★ ★ ★ ★

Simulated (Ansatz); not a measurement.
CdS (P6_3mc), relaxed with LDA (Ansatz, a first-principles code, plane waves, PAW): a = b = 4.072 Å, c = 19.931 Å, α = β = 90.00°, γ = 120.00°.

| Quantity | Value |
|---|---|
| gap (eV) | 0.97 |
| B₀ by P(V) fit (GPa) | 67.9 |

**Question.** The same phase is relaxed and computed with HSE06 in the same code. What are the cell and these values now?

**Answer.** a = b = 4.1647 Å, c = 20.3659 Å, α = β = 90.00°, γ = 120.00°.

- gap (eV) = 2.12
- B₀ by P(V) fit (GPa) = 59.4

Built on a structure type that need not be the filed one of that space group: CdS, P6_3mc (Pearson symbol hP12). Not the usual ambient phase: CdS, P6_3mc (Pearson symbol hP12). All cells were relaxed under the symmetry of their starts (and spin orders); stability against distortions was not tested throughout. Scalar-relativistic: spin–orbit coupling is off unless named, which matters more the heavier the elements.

★ ★ ★ ★

**Action item:** The answer is every entry, repeated word for word.

**Response:**
Simulated (Ansatz); not a measurement.
CdS (P6_3mc), relaxed with LDA (Ansatz, a first-principles code, plane waves, PAW): a = b = 4.072 Å, c = 19.931 Å, α = β = 90.00°, γ = 120.00°.

| Quantity | Value |
|---|---|
| gap (eV) | 0.97 |
| B₀ by P(V) fit (GPa) | 67.9 |

**Question.** The same phase is relaxed and computed with HSE06 in the same code. What are the cell and these values now?

**Answer.** a = b = 4.1647 Å, c = 20.3659 Å, α = β = 90.00°, γ = 120.00°.

- gap (eV) = 2.12
- B₀ by P(V) fit (GPa) = 59.4

Built on a structure type that need not be the filed one of that space group: CdS, P6_3mc (Pearson symbol hP12). Not the usual ambient phase: CdS, P6_3mc (Pearson symbol hP12). All cells were relaxed under the symmetry of their starts (and spin orders); stability against distortions was not tested throughout. Scalar-relativistic: spin–orbit coupling is off unless named, which matters more the heavier the elements.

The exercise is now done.